§ REQUIRED ACTION: Only one stretch of the listing below is wanted. Give it again exactly, from the line with "## Sr3ZnGa2 in VASP and in Ansatz" through the line with "0.0 | -0.04 |".

§ RECORD EXCERPTS:
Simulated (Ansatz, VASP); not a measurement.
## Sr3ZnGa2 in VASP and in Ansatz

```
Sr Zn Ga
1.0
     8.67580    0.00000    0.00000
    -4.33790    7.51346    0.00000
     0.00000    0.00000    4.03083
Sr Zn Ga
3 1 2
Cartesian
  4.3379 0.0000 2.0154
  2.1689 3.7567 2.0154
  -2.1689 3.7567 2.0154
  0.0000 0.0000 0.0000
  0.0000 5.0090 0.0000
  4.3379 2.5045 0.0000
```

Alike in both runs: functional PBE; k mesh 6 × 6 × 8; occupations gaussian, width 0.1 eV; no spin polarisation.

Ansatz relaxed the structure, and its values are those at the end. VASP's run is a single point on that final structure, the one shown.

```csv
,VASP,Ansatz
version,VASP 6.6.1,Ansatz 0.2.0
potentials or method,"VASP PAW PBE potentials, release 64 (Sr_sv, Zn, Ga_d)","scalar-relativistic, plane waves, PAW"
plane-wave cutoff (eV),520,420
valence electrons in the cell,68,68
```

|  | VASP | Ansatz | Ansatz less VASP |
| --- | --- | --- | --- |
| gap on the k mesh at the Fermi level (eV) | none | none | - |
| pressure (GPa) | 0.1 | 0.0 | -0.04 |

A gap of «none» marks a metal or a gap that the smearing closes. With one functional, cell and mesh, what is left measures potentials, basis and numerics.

§ RESPONSE AREA:
## Sr3ZnGa2 in VASP and in Ansatz

```
Sr Zn Ga
1.0
     8.67580    0.00000    0.00000
    -4.33790    7.51346    0.00000
     0.00000    0.00000    4.03083
Sr Zn Ga
3 1 2
Cartesian
  4.3379 0.0000 2.0154
  2.1689 3.7567 2.0154
  -2.1689 3.7567 2.0154
  0.0000 0.0000 0.0000
  0.0000 5.0090 0.0000
  4.3379 2.5045 0.0000
```

Alike in both runs: functional PBE; k mesh 6 × 6 × 8; occupations gaussian, width 0.1 eV; no spin polarisation.

Ansatz relaxed the structure, and its values are those at the end. VASP's run is a single point on that final structure, the one shown.

```csv
,VASP,Ansatz
version,VASP 6.6.1,Ansatz 0.2.0
potentials or method,"VASP PAW PBE potentials, release 64 (Sr_sv, Zn, Ga_d)","scalar-relativistic, plane waves, PAW"
plane-wave cutoff (eV),520,420
valence electrons in the cell,68,68
```

|  | VASP | Ansatz | Ansatz less VASP |
| --- | --- | --- | --- |
| gap on the k mesh at the Fermi level (eV) | none | none | - |
| pressure (GPa) | 0.1 | 0.0 | -0.04 |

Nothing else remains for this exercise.